--- --- ---
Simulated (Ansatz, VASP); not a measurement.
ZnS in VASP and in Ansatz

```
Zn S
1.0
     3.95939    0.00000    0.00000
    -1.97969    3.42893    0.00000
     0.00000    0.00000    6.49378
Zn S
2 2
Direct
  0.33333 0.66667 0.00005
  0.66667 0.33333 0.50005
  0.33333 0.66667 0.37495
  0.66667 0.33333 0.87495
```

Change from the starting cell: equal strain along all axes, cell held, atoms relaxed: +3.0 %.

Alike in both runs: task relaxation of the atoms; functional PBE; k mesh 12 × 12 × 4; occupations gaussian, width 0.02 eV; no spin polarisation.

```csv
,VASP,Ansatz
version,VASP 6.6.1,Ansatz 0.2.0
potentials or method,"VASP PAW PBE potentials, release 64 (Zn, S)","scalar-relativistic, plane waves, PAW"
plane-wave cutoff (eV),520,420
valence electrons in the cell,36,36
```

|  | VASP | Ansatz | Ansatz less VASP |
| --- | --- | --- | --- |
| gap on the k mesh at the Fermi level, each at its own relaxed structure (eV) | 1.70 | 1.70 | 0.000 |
--- --- ---

## Exercise
Could you write out all the data exactly as it is given?

## Answer section
Simulated (Ansatz, VASP); not a measurement.
ZnS in VASP and in Ansatz

```
Zn S
1.0
     3.95939    0.00000    0.00000
    -1.97969    3.42893    0.00000
     0.00000    0.00000    6.49378
Zn S
2 2
Direct
  0.33333 0.66667 0.00005
  0.66667 0.33333 0.50005
  0.33333 0.66667 0.37495
  0.66667 0.33333 0.87495
```

Change from the starting cell: equal strain along all axes, cell held, atoms relaxed: +3.0 %.

Alike in both runs: task relaxation of the atoms; functional PBE; k mesh 12 × 12 × 4; occupations gaussian, width 0.02 eV; no spin polarisation.

```csv
,VASP,Ansatz
version,VASP 6.6.1,Ansatz 0.2.0
potentials or method,"VASP PAW PBE potentials, release 64 (Zn, S)","scalar-relativistic, plane waves, PAW"
plane-wave cutoff (eV),520,420
valence electrons in the cell,36,36
```

|  | VASP | Ansatz | Ansatz less VASP |
| --- | --- | --- | --- |
| gap on the k mesh at the Fermi level, each at its own relaxed structure (eV) | 1.70 | 1.70 | 0.000 |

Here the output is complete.